* [SUPPLIED ENTRIES]
────────────────────
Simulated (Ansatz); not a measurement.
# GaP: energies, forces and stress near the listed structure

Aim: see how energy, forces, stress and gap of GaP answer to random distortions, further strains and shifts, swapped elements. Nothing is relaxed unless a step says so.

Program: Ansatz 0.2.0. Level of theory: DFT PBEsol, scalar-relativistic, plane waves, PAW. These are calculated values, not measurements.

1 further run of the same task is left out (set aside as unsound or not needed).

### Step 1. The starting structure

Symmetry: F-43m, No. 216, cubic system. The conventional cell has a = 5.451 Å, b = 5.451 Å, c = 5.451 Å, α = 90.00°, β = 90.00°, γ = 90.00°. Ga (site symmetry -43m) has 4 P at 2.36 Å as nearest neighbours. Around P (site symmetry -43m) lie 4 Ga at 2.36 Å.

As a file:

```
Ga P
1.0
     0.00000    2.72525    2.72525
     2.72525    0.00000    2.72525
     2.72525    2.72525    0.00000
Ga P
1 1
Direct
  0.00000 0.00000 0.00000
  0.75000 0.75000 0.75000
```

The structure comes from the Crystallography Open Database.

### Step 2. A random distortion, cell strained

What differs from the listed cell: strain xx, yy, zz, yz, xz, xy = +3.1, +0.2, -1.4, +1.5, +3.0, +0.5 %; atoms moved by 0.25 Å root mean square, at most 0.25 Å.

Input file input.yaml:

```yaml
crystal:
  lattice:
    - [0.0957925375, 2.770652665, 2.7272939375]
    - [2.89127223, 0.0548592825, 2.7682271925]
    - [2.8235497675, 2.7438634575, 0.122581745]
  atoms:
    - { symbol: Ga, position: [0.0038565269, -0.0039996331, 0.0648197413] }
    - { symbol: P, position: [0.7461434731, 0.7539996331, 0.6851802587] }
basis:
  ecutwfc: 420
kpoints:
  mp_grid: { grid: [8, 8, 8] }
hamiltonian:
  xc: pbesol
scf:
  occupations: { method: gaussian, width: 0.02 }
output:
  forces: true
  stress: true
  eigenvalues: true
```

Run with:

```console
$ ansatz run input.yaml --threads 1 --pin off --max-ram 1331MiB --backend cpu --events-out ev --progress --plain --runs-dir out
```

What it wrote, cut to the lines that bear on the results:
────────────────────

* [BRIEF] Exactly repeat the lines above, from the opening line through the one with "Aim: see how", and include nothing else.

* [TASK RESULT]
Simulated (Ansatz); not a measurement.
# GaP: energies, forces and stress near the listed structure

Aim: see how energy, forces, stress and gap of GaP answer to random distortions, further strains and shifts, swapped elements. Nothing is relaxed unless a step says so.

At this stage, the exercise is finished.